--- DATASET Enclosed Below ---

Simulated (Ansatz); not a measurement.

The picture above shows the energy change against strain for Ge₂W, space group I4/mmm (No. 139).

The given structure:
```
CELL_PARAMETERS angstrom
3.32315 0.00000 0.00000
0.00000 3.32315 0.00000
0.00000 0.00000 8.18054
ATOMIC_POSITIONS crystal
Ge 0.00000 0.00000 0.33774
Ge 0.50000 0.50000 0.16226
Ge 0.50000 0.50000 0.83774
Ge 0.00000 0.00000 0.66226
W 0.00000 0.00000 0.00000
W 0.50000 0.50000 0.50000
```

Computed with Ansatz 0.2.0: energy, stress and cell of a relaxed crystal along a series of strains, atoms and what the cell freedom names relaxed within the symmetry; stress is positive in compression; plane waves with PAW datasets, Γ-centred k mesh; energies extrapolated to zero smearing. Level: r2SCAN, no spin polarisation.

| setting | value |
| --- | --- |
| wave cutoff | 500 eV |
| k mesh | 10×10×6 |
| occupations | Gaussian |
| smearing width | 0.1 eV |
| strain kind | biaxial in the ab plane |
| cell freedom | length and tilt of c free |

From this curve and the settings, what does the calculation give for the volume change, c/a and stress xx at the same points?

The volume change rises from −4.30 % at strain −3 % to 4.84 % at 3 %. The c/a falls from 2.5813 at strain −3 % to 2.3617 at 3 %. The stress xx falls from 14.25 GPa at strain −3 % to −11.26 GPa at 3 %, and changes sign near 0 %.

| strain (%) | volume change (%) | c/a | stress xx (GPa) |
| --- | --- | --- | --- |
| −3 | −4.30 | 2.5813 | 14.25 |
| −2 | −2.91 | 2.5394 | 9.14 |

--- End of Enclosed DATASET ---

◆ ACTIVITY ◆
In the records above, the line with "mesh | 10×10×6 |" marks the start and the line with "From this curve" marks the end; copy that stretch exactly, both lines included, and nothing else.

◆ RESPONSE ◆
| k mesh | 10×10×6 |
| occupations | Gaussian |
| smearing width | 0.1 eV |
| strain kind | biaxial in the ab plane |
| cell freedom | length and tilt of c free |

From this curve and the settings, what does the calculation give for the volume change, c/a and stress xx at the same points?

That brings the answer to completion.